## [Information]
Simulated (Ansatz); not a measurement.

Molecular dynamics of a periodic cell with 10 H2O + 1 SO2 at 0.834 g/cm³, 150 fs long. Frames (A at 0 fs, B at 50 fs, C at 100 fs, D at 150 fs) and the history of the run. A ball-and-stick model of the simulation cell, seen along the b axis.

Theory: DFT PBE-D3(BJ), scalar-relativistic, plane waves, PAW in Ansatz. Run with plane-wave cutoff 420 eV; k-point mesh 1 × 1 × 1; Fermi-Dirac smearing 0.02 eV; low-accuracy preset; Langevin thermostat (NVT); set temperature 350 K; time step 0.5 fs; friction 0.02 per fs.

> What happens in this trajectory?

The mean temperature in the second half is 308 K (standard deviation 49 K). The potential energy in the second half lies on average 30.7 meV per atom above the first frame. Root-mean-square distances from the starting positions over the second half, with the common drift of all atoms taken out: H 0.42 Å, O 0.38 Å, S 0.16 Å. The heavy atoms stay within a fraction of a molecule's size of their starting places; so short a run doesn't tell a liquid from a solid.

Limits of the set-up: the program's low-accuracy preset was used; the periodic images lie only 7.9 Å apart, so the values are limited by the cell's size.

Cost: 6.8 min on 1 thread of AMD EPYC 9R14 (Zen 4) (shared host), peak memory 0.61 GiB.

## [Requirement]
From the records above, give again exactly the lines running from the line with "The mean temperature" to the line with "Limits of the", inclusive.

## [Written solution]
The mean temperature in the second half is 308 K (standard deviation 49 K). The potential energy in the second half lies on average 30.7 meV per atom above the first frame. Root-mean-square distances from the starting positions over the second half, with the common drift of all atoms taken out: H 0.42 Å, O 0.38 Å, S 0.16 Å. The heavy atoms stay within a fraction of a molecule's size of their starting places; so short a run doesn't tell a liquid from a solid.

Limits of the set-up: the program's low-accuracy preset was used; the periodic images lie only 7.9 Å apart, so the values are limited by the cell's size.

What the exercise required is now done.